RECORDS SHOWN>
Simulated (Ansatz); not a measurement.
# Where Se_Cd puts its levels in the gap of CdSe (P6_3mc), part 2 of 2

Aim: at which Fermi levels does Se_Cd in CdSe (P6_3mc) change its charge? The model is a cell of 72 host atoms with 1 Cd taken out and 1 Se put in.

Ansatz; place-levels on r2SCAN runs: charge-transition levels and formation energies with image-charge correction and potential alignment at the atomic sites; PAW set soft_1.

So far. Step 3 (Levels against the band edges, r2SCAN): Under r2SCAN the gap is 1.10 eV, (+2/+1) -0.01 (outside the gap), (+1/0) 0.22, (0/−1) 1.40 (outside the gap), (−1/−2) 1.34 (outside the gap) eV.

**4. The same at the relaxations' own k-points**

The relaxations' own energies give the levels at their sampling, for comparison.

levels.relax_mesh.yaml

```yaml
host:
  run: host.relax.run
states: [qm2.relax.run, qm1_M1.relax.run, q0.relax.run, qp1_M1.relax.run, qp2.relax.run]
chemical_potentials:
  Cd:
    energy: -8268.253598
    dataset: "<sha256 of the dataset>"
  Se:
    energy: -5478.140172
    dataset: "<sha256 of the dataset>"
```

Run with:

ASSIGNED TASK> This calls for repeating all of the records, character for character.

WRITTEN ANSWER>
Simulated (Ansatz); not a measurement.
# Where Se_Cd puts its levels in the gap of CdSe (P6_3mc), part 2 of 2

Aim: at which Fermi levels does Se_Cd in CdSe (P6_3mc) change its charge? The model is a cell of 72 host atoms with 1 Cd taken out and 1 Se put in.

Ansatz; place-levels on r2SCAN runs: charge-transition levels and formation energies with image-charge correction and potential alignment at the atomic sites; PAW set soft_1.

So far. Step 3 (Levels against the band edges, r2SCAN): Under r2SCAN the gap is 1.10 eV, (+2/+1) -0.01 (outside the gap), (+1/0) 0.22, (0/−1) 1.40 (outside the gap), (−1/−2) 1.34 (outside the gap) eV.

**4. The same at the relaxations' own k-points**

The relaxations' own energies give the levels at their sampling, for comparison.

levels.relax_mesh.yaml

```yaml
host:
  run: host.relax.run
states: [qm2.relax.run, qm1_M1.relax.run, q0.relax.run, qp1_M1.relax.run, qp2.relax.run]
chemical_potentials:
  Cd:
    energy: -8268.253598
    dataset: "<sha256 of the dataset>"
  Se:
    energy: -5478.140172
    dataset: "<sha256 of the dataset>"
```

Run with:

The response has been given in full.